──────── Recorded data
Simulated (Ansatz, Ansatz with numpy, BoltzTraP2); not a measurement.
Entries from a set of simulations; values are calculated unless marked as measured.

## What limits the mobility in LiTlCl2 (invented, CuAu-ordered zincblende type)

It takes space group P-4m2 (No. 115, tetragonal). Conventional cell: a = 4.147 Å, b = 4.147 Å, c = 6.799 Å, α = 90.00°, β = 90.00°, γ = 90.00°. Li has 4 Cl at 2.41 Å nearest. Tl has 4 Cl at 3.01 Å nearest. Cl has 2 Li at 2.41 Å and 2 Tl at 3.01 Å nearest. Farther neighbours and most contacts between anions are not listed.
────────────────

_Assignment_
Reproduce word for word only the first line of the listing above and each line after it through the line with "## What limits".

_Exercise output_
Simulated (Ansatz, Ansatz with numpy, BoltzTraP2); not a measurement.
Entries from a set of simulations; values are calculated unless marked as measured.

## What limits the mobility in LiTlCl2 (invented, CuAu-ordered zincblende type)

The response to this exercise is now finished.